§ Activity: Lines from the top of the entries through the line that has "this geometry have?**" must be duplicated exactly, and no others.

....................
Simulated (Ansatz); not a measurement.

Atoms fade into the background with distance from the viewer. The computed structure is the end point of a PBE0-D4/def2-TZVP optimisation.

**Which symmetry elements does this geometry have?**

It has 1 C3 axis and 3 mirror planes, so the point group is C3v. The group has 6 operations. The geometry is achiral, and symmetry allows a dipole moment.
....................

§ Reply:
Simulated (Ansatz); not a measurement.

Atoms fade into the background with distance from the viewer. The computed structure is the end point of a PBE0-D4/def2-TZVP optimisation.

**Which symmetry elements does this geometry have?**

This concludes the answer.